ACTIVITY |
Extract the first line through the line containing "a relaxed structure**" from the listing below, exactly as written.

EXCERPTED RECORDS |
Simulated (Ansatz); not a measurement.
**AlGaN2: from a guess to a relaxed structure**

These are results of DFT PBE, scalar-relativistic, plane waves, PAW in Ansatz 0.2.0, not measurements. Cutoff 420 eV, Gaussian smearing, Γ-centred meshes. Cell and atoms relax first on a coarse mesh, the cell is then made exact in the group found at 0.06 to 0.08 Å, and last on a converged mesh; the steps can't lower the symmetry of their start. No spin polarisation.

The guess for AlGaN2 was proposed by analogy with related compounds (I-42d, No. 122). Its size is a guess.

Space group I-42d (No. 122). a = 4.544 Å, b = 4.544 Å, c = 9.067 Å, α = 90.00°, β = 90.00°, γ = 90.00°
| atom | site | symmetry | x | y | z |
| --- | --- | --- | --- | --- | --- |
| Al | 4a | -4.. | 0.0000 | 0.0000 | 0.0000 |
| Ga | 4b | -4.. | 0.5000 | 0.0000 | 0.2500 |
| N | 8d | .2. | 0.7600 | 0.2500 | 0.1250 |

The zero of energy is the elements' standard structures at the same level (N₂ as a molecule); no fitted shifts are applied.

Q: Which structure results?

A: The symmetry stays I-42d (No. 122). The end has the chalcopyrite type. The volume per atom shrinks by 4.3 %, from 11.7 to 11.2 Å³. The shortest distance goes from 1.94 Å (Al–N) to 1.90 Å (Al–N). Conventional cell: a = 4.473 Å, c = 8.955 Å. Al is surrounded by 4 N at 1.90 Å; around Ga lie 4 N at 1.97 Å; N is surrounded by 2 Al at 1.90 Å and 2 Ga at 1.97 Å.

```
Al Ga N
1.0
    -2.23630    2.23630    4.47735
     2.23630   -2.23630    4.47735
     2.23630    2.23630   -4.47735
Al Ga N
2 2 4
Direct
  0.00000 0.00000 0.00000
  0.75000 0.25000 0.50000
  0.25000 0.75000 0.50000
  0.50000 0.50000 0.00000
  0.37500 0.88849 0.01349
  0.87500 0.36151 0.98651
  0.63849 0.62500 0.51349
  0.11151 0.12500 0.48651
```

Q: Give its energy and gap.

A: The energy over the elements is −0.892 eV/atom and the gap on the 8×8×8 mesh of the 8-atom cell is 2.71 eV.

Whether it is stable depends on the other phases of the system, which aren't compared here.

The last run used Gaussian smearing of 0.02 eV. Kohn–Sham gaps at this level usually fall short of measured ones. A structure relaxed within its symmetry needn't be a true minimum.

TASK RESULT |
Simulated (Ansatz); not a measurement.
**AlGaN2: from a guess to a relaxed structure**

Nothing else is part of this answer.